BEGIN SUPPLIED RECORDS
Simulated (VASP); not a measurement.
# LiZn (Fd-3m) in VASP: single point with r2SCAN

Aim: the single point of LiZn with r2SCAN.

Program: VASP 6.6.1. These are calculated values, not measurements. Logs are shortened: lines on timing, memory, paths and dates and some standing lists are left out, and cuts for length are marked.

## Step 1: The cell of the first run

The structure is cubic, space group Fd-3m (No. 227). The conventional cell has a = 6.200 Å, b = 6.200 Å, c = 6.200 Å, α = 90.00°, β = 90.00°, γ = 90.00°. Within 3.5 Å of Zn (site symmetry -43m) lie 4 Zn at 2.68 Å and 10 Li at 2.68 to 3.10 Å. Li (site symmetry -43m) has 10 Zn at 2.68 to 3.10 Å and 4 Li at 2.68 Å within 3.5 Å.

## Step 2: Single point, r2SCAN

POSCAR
END SUPPLIED RECORDS

From the beginning of the listing above down to the line with "## Step 2: Single point, r2SCAN", every line should be restated exactly.

Simulated (VASP); not a measurement.
# LiZn (Fd-3m) in VASP: single point with r2SCAN

Aim: the single point of LiZn with r2SCAN.

Program: VASP 6.6.1. These are calculated values, not measurements. Logs are shortened: lines on timing, memory, paths and dates and some standing lists are left out, and cuts for length are marked.

## Step 1: The cell of the first run

The structure is cubic, space group Fd-3m (No. 227). The conventional cell has a = 6.200 Å, b = 6.200 Å, c = 6.200 Å, α = 90.00°, β = 90.00°, γ = 90.00°. Within 3.5 Å of Zn (site symmetry -43m) lie 4 Zn at 2.68 Å and 10 Li at 2.68 to 3.10 Å. Li (site symmetry -43m) has 10 Zn at 2.68 to 3.10 Å and 4 Li at 2.68 Å within 3.5 Å.

## Step 2: Single point, r2SCAN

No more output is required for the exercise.